▸ WORK REQUEST: Write out every line exactly, from the first line of the records below through the line that contains "How stiff is".

▸ EXCERPTED DATA:

········

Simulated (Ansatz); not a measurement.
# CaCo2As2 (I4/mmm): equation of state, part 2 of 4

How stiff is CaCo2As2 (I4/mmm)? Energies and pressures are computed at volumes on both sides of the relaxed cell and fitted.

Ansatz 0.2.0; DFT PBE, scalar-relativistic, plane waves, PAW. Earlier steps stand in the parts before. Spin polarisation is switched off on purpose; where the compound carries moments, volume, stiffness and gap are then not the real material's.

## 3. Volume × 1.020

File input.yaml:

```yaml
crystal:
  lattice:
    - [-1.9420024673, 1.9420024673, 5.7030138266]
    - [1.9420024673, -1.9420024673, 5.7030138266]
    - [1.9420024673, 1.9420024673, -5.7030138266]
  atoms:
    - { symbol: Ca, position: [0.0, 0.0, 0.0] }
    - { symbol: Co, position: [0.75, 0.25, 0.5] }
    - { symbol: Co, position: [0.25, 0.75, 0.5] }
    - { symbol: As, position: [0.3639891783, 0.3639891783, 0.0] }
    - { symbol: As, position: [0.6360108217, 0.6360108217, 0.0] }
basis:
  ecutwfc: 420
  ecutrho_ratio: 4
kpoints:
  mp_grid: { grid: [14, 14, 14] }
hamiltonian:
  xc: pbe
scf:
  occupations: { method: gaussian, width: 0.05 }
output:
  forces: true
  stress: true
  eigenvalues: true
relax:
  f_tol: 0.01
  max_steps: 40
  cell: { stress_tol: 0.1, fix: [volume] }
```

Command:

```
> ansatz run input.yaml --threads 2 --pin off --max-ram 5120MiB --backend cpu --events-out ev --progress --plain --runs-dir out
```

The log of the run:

········

▸ WORKED SOLUTION:
Simulated (Ansatz); not a measurement.
# CaCo2As2 (I4/mmm): equation of state, part 2 of 4

How stiff is CaCo2As2 (I4/mmm)? Energies and pressures are computed at volumes on both sides of the relaxed cell and fitted.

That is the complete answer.